[Opening Record extracts section]

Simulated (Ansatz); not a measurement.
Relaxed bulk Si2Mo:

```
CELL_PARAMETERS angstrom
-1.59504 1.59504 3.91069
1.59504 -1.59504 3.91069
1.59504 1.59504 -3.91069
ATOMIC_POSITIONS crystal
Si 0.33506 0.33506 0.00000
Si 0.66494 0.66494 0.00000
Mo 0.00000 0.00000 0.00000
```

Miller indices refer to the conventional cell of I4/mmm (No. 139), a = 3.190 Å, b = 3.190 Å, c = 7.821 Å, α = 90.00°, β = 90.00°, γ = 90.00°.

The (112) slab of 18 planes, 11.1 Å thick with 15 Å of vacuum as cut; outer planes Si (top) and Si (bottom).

[Closing Record extracts section]

Activity: Repeat the lines from the first one in the records through the line containing "Miller indices refer", exactly as written, and nothing else.

Exercise response:
Simulated (Ansatz); not a measurement.
Relaxed bulk Si2Mo:

```
CELL_PARAMETERS angstrom
-1.59504 1.59504 3.91069
1.59504 -1.59504 3.91069
1.59504 1.59504 -3.91069
ATOMIC_POSITIONS crystal
Si 0.33506 0.33506 0.00000
Si 0.66494 0.66494 0.00000
Mo 0.00000 0.00000 0.00000
```

Miller indices refer to the conventional cell of I4/mmm (No. 139), a = 3.190 Å, b = 3.190 Å, c = 7.821 Å, α = 90.00°, β = 90.00°, γ = 90.00°.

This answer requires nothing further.